════════

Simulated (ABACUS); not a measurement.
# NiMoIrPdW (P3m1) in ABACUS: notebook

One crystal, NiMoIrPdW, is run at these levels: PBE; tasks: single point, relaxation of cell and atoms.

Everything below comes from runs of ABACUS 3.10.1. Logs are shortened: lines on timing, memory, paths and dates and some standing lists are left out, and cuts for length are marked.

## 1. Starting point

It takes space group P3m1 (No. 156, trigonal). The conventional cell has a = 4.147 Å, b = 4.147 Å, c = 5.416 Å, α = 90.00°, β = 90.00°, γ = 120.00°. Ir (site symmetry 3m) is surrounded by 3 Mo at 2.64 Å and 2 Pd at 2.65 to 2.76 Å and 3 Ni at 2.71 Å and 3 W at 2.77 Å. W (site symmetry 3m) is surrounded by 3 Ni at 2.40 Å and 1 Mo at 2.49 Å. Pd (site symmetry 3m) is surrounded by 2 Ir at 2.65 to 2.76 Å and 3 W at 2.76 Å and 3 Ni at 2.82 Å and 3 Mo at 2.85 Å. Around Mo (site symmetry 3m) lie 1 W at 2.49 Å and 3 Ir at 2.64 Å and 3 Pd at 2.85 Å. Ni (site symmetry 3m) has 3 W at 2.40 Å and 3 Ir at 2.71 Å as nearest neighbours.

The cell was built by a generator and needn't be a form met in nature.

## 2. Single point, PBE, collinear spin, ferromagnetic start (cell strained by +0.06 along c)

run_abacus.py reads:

════════

▶ **Assignment**: Of the entries listed above, reproduce only the lines starting at the line containing "The cell was" and ending at the line containing "## 2. Single". Include both, exactly as they stand.

▶ **Task output**:
The cell was built by a generator and needn't be a form met in nature.

## 2. Single point, PBE, collinear spin, ferromagnetic start (cell strained by +0.06 along c)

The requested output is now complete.